### WORK INSTRUCTION
The expected result is the material below, reproduced exactly from its first line through the line containing "Charge 0, spin multiplicity 2.".

### ENTRIES PROVIDED
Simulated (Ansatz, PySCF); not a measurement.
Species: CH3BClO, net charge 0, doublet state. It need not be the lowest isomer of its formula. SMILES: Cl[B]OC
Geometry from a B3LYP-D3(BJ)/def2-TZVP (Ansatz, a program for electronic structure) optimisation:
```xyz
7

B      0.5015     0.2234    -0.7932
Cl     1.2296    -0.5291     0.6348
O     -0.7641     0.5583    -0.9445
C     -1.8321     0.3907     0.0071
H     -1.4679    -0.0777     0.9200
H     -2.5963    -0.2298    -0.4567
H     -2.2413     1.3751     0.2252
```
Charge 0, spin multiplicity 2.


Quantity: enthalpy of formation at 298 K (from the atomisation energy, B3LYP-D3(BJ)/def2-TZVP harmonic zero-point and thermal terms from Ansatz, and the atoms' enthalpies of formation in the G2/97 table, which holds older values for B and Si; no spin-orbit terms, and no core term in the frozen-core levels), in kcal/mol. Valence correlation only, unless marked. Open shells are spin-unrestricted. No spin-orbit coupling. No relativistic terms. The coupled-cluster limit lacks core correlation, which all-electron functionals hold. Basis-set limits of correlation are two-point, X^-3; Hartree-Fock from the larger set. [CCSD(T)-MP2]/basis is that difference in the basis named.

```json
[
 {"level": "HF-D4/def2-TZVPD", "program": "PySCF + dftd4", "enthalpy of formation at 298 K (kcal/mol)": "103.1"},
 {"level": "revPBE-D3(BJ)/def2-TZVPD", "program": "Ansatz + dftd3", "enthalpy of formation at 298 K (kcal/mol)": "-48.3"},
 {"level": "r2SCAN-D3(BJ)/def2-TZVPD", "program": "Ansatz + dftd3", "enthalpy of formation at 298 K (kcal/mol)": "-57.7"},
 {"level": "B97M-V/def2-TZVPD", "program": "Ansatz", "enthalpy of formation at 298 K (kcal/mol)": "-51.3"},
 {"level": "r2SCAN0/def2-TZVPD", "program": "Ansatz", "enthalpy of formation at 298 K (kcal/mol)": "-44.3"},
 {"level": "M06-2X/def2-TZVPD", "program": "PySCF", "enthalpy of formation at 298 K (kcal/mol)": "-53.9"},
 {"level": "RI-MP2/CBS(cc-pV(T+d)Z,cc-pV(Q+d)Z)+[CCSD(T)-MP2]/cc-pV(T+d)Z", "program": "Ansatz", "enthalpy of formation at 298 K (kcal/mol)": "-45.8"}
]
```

### TASK RESPONSE
Simulated (Ansatz, PySCF); not a measurement.
Species: CH3BClO, net charge 0, doublet state. It need not be the lowest isomer of its formula. SMILES: Cl[B]OC
Geometry from a B3LYP-D3(BJ)/def2-TZVP (Ansatz, a program for electronic structure) optimisation:
```xyz
7

B      0.5015     0.2234    -0.7932
Cl     1.2296    -0.5291     0.6348
O     -0.7641     0.5583    -0.9445
C     -1.8321     0.3907     0.0071
H     -1.4679    -0.0777     0.9200
H     -2.5963    -0.2298    -0.4567
H     -2.2413     1.3751     0.2252
```
Charge 0, spin multiplicity 2.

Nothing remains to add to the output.